Brief = Output each line of the material exactly as it stands.

Data excerpts =
Segment Open

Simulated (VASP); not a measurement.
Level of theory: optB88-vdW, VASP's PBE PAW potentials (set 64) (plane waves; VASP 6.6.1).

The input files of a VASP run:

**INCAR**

Segment Closed

Answer space =
Simulated (VASP); not a measurement.
Level of theory: optB88-vdW, VASP's PBE PAW potentials (set 64) (plane waves; VASP 6.6.1).

The input files of a VASP run:

**INCAR**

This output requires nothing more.